■ ■ ■ ■ ■ ■ ■

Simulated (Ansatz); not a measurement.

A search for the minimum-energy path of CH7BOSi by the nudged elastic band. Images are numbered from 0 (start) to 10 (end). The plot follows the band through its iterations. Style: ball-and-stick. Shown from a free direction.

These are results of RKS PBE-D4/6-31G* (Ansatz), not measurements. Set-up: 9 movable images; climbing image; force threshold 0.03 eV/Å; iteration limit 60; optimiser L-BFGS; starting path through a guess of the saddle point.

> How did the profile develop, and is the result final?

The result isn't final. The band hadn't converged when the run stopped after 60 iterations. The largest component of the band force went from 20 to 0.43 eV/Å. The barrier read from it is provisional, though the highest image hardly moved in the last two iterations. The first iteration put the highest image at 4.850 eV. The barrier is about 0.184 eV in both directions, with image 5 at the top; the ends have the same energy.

■ ■ ■ ■ ■ ■ ■

Assignment:
No line may be skipped. Transcribe the listing above exactly.

Written solution:
Simulated (Ansatz); not a measurement.

A search for the minimum-energy path of CH7BOSi by the nudged elastic band. Images are numbered from 0 (start) to 10 (end). The plot follows the band through its iterations. Style: ball-and-stick. Shown from a free direction.

These are results of RKS PBE-D4/6-31G* (Ansatz), not measurements. Set-up: 9 movable images; climbing image; force threshold 0.03 eV/Å; iteration limit 60; optimiser L-BFGS; starting path through a guess of the saddle point.

> How did the profile develop, and is the result final?

The result isn't final. The band hadn't converged when the run stopped after 60 iterations. The largest component of the band force went from 20 to 0.43 eV/Å. The barrier read from it is provisional, though the highest image hardly moved in the last two iterations. The first iteration put the highest image at 4.850 eV. The barrier is about 0.184 eV in both directions, with image 5 at the top; the ends have the same energy.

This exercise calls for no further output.